↓

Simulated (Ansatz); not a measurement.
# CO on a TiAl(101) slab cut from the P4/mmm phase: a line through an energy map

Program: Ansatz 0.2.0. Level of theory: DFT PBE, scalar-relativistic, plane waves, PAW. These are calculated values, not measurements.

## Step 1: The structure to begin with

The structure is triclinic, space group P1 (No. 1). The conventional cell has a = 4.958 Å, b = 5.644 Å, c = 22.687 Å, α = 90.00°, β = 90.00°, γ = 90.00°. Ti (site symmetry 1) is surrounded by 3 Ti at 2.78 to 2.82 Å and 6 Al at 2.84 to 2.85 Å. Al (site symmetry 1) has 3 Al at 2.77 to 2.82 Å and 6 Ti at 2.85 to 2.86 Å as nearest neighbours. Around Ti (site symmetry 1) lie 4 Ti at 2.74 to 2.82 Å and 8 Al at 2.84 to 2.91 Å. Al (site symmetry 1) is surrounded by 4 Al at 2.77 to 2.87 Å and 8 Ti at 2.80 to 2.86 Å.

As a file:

↑

ACTIVITY: Considering only the material above, set down every line from the one with "Program: Ansatz 0.2.0." to the one with "## Step 1: The structure to begin with", inclusive, exactly as written.

PROBLEM SOLUTION:
Program: Ansatz 0.2.0. Level of theory: DFT PBE, scalar-relativistic, plane waves, PAW. These are calculated values, not measurements.

## Step 1: The structure to begin with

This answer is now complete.